Print the listing below in its entirety, character for character.

───
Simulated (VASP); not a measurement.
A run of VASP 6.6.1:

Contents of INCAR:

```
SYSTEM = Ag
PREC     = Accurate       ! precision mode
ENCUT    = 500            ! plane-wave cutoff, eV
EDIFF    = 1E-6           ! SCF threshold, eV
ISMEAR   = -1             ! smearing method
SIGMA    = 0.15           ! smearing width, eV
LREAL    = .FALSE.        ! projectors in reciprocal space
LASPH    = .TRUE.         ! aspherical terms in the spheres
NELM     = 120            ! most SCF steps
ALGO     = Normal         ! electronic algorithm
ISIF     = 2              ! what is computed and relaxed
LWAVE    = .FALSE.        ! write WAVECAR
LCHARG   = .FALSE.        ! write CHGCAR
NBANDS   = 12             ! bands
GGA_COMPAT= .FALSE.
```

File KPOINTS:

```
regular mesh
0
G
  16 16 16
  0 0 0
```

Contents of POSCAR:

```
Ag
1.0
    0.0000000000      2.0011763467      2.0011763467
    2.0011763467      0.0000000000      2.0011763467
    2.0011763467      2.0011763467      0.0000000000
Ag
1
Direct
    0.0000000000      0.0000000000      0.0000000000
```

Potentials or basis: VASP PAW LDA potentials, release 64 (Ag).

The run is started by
───

Exercise result:
Simulated (VASP); not a measurement.
A run of VASP 6.6.1:

Contents of INCAR:

```
SYSTEM = Ag
PREC     = Accurate       ! precision mode
ENCUT    = 500            ! plane-wave cutoff, eV
EDIFF    = 1E-6           ! SCF threshold, eV
ISMEAR   = -1             ! smearing method
SIGMA    = 0.15           ! smearing width, eV
LREAL    = .FALSE.        ! projectors in reciprocal space
LASPH    = .TRUE.         ! aspherical terms in the spheres
NELM     = 120            ! most SCF steps
ALGO     = Normal         ! electronic algorithm
ISIF     = 2              ! what is computed and relaxed
LWAVE    = .FALSE.        ! write WAVECAR
LCHARG   = .FALSE.        ! write CHGCAR
NBANDS   = 12             ! bands
GGA_COMPAT= .FALSE.
```

File KPOINTS:

```
regular mesh
0
G
  16 16 16
  0 0 0
```

Contents of POSCAR:

```
Ag
1.0
    0.0000000000      2.0011763467      2.0011763467
    2.0011763467      0.0000000000      2.0011763467
    2.0011763467      2.0011763467      0.0000000000
Ag
1
Direct
    0.0000000000      0.0000000000      0.0000000000
```

Potentials or basis: VASP PAW LDA potentials, release 64 (Ag).

The run is started by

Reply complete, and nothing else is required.